(ACTION ITEM)
The data below should be copied over with complete accuracy.

(RECORDS PROVIDED)
+---+
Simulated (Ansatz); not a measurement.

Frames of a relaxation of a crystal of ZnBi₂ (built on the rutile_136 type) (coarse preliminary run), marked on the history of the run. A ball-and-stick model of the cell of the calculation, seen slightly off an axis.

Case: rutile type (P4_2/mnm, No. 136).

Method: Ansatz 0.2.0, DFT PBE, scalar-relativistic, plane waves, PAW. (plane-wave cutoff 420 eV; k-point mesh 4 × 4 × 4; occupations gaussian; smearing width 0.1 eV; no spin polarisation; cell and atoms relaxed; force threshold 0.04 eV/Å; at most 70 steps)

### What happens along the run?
+---+

(RESPONSE)
Simulated (Ansatz); not a measurement.

Frames of a relaxation of a crystal of ZnBi₂ (built on the rutile_136 type) (coarse preliminary run), marked on the history of the run. A ball-and-stick model of the cell of the calculation, seen slightly off an axis.

Case: rutile type (P4_2/mnm, No. 136).

Method: Ansatz 0.2.0, DFT PBE, scalar-relativistic, plane waves, PAW. (plane-wave cutoff 420 eV; k-point mesh 4 × 4 × 4; occupations gaussian; smearing width 0.1 eV; no spin polarisation; cell and atoms relaxed; force threshold 0.04 eV/Å; at most 70 steps)

### What happens along the run?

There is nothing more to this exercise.